▸ **WORK INSTRUCTION**
What is needed is an exact transcription of every entry below.

▸ **SUPPLIED DATA**
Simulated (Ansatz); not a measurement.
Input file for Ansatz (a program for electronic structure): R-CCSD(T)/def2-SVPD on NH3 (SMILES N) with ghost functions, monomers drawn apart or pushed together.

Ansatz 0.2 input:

▸ **PROBLEM SOLUTION**
Simulated (Ansatz); not a measurement.
Input file for Ansatz (a program for electronic structure): R-CCSD(T)/def2-SVPD on NH3 (SMILES N) with ghost functions, monomers drawn apart or pushed together.

Ansatz 0.2 input:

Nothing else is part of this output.